========

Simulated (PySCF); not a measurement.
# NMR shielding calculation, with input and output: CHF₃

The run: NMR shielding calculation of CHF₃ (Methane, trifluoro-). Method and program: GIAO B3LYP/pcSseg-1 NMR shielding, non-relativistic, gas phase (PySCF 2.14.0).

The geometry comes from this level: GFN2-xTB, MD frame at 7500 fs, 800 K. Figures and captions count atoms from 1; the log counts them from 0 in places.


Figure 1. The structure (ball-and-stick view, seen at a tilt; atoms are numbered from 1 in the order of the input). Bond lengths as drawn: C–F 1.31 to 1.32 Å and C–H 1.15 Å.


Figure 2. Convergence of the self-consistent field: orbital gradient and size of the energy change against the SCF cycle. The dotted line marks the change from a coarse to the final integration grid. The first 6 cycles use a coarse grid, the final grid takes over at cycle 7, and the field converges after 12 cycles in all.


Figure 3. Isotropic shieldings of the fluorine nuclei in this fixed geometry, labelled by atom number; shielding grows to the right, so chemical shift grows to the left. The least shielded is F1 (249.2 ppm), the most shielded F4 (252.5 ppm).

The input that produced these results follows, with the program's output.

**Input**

========

Print all of the data exactly as it was given.

Simulated (PySCF); not a measurement.
# NMR shielding calculation, with input and output: CHF₃

The run: NMR shielding calculation of CHF₃ (Methane, trifluoro-). Method and program: GIAO B3LYP/pcSseg-1 NMR shielding, non-relativistic, gas phase (PySCF 2.14.0).

The geometry comes from this level: GFN2-xTB, MD frame at 7500 fs, 800 K. Figures and captions count atoms from 1; the log counts them from 0 in places.


Figure 1. The structure (ball-and-stick view, seen at a tilt; atoms are numbered from 1 in the order of the input). Bond lengths as drawn: C–F 1.31 to 1.32 Å and C–H 1.15 Å.


Figure 2. Convergence of the self-consistent field: orbital gradient and size of the energy change against the SCF cycle. The dotted line marks the change from a coarse to the final integration grid. The first 6 cycles use a coarse grid, the final grid takes over at cycle 7, and the field converges after 12 cycles in all.


Figure 3. Isotropic shieldings of the fluorine nuclei in this fixed geometry, labelled by atom number; shielding grows to the right, so chemical shift grows to the left. The least shielded is F1 (249.2 ppm), the most shielded F4 (252.5 ppm).

The input that produced these results follows, with the program's output.

**Input**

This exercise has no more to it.